» **Required action**
Every line between the top of the data below and the line with "Near neighbours in", both ends included, must be retyped exactly.

*** Stored data Section Begins ***
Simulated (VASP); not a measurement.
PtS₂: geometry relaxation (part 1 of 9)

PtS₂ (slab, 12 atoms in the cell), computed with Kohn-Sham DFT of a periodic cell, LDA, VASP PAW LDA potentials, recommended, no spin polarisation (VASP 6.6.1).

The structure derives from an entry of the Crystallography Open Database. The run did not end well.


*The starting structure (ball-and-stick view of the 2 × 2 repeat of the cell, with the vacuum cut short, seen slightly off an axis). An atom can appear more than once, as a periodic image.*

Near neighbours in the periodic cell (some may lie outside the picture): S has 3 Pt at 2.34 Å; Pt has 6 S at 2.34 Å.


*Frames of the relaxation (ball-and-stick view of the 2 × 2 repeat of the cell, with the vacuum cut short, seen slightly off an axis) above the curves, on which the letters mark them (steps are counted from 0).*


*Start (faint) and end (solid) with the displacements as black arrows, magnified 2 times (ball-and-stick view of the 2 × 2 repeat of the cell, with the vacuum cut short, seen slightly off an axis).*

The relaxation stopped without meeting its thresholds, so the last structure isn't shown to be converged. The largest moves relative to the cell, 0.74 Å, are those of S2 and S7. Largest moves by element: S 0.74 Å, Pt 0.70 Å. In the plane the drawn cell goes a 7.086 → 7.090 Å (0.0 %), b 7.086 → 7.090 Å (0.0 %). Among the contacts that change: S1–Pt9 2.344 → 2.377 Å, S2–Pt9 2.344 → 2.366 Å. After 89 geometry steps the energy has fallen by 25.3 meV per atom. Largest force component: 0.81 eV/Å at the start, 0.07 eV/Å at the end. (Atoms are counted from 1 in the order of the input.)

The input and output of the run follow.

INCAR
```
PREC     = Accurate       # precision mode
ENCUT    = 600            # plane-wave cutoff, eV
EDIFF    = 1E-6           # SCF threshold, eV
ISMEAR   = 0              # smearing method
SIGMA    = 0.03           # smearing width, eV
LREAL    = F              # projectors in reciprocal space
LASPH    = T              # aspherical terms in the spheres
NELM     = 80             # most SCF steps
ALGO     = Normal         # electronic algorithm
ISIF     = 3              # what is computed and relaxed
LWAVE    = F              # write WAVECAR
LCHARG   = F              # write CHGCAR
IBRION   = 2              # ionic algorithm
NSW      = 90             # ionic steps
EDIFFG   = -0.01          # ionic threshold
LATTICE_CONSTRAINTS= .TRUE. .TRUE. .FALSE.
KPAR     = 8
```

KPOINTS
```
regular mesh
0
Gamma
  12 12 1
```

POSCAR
*** Stored data Section Ends ***

» **Task result**
Simulated (VASP); not a measurement.
PtS₂: geometry relaxation (part 1 of 9)

PtS₂ (slab, 12 atoms in the cell), computed with Kohn-Sham DFT of a periodic cell, LDA, VASP PAW LDA potentials, recommended, no spin polarisation (VASP 6.6.1).

The structure derives from an entry of the Crystallography Open Database. The run did not end well.


*The starting structure (ball-and-stick view of the 2 × 2 repeat of the cell, with the vacuum cut short, seen slightly off an axis). An atom can appear more than once, as a periodic image.*

Near neighbours in the periodic cell (some may lie outside the picture): S has 3 Pt at 2.34 Å; Pt has 6 S at 2.34 Å.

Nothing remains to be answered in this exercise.